● EXCERPTED RECORDS:
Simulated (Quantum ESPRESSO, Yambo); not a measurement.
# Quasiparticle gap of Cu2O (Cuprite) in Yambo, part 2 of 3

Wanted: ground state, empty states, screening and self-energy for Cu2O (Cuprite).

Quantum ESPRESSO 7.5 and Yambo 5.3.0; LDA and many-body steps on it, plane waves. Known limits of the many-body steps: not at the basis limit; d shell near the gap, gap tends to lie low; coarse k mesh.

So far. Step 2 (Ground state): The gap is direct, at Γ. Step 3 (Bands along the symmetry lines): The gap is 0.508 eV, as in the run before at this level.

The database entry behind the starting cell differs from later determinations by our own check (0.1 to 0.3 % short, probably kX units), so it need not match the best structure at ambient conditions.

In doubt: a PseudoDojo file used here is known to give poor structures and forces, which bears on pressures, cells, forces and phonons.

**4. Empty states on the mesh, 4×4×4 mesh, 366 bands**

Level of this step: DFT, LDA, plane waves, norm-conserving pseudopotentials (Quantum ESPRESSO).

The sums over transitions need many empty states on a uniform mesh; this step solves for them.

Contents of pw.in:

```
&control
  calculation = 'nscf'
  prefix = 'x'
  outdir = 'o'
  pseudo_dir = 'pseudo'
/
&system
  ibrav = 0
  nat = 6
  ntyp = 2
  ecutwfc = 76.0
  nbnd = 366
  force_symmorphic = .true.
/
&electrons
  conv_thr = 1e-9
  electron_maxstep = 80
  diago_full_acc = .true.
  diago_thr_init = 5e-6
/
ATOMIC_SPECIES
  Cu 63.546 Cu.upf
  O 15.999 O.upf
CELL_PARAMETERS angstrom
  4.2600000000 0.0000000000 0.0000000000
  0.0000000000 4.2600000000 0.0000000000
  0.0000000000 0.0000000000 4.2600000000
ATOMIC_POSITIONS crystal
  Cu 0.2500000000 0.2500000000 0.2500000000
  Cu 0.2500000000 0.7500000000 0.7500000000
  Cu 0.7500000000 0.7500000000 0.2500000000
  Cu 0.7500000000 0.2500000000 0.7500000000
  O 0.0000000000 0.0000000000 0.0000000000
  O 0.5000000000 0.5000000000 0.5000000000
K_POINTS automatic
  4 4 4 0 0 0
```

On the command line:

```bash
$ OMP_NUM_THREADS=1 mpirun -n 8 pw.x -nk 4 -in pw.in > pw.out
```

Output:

● BRIEF: The lines needed are the ones from the first line of the entries through the line that contains "Wanted: ground state, empty", given again without any change.

● WRITTEN SOLUTION:
Simulated (Quantum ESPRESSO, Yambo); not a measurement.
# Quasiparticle gap of Cu2O (Cuprite) in Yambo, part 2 of 3

Wanted: ground state, empty states, screening and self-energy for Cu2O (Cuprite).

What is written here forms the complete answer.